- Available data:
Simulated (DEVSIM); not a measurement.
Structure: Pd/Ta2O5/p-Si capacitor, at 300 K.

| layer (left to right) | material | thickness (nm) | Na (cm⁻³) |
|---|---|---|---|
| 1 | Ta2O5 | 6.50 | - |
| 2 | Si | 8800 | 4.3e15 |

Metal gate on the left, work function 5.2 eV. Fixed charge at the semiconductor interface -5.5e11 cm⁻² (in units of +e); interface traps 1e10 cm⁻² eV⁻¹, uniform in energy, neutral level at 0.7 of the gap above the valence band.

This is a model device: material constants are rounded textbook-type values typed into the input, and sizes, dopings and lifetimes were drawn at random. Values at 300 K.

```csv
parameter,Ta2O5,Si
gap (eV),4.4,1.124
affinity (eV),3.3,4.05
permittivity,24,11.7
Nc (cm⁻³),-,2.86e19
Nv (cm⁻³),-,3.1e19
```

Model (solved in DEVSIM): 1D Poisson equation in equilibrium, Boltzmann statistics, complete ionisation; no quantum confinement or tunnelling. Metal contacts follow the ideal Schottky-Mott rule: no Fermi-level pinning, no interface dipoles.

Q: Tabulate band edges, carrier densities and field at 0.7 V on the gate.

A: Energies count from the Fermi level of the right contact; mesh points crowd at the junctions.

- Work order: Copy out only the lines of the records above from the one with "8800 | 4.3e15 |" through the one with "Q: Tabulate band", exactly as they stand, both included.

- Task solution:
| 2 | Si | 8800 | 4.3e15 |

Metal gate on the left, work function 5.2 eV. Fixed charge at the semiconductor interface -5.5e11 cm⁻² (in units of +e); interface traps 1e10 cm⁻² eV⁻¹, uniform in energy, neutral level at 0.7 of the gap above the valence band.

This is a model device: material constants are rounded textbook-type values typed into the input, and sizes, dopings and lifetimes were drawn at random. Values at 300 K.

```csv
parameter,Ta2O5,Si
gap (eV),4.4,1.124
affinity (eV),3.3,4.05
permittivity,24,11.7
Nc (cm⁻³),-,2.86e19
Nv (cm⁻³),-,3.1e19
```

Model (solved in DEVSIM): 1D Poisson equation in equilibrium, Boltzmann statistics, complete ionisation; no quantum confinement or tunnelling. Metal contacts follow the ideal Schottky-Mott rule: no Fermi-level pinning, no interface dipoles.

Q: Tabulate band edges, carrier densities and field at 0.7 V on the gate.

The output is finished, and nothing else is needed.